# BRIEF
Below are records; reproduce exactly the lines from the first through the one containing "The geometry: force field.".

# DATA LISTING
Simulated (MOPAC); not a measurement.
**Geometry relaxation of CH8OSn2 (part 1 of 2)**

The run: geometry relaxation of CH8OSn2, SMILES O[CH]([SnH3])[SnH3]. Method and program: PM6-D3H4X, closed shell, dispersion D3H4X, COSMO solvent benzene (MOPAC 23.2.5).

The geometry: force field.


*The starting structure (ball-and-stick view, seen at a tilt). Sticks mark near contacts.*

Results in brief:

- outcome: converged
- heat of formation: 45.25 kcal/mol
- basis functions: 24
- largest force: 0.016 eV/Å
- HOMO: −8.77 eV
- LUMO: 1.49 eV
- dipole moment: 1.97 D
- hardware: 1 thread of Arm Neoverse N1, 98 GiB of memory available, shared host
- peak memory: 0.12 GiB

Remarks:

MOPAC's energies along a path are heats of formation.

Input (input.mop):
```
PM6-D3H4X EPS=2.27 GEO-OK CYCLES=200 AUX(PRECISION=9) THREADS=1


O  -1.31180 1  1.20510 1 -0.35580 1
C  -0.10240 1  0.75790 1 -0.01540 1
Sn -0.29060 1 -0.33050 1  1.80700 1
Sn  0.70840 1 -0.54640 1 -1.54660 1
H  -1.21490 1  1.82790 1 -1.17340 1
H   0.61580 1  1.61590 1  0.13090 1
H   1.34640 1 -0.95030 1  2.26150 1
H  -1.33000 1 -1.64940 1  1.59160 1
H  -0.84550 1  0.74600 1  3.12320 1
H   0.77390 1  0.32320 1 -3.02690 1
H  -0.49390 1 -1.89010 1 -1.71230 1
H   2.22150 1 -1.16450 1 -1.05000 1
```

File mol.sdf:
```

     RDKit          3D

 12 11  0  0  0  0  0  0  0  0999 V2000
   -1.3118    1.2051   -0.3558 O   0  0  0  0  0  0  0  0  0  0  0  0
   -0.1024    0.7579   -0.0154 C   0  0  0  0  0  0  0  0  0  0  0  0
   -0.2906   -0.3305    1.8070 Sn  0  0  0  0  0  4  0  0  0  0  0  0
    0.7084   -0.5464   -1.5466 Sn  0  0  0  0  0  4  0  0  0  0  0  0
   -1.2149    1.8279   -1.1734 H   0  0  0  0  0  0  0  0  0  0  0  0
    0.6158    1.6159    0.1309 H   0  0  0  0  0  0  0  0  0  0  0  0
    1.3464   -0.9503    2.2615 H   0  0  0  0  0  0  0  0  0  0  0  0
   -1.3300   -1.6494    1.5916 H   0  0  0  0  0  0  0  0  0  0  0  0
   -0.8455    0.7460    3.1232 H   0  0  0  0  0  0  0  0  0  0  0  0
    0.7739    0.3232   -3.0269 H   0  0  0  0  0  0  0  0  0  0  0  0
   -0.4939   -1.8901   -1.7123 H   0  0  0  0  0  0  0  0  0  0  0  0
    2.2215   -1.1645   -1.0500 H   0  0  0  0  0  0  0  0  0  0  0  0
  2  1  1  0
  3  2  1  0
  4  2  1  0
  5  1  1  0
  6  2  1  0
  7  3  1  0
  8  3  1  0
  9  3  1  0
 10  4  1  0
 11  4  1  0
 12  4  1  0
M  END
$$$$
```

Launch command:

# RESPONSE AREA
Simulated (MOPAC); not a measurement.
**Geometry relaxation of CH8OSn2 (part 1 of 2)**

The run: geometry relaxation of CH8OSn2, SMILES O[CH]([SnH3])[SnH3]. Method and program: PM6-D3H4X, closed shell, dispersion D3H4X, COSMO solvent benzene (MOPAC 23.2.5).

The geometry: force field.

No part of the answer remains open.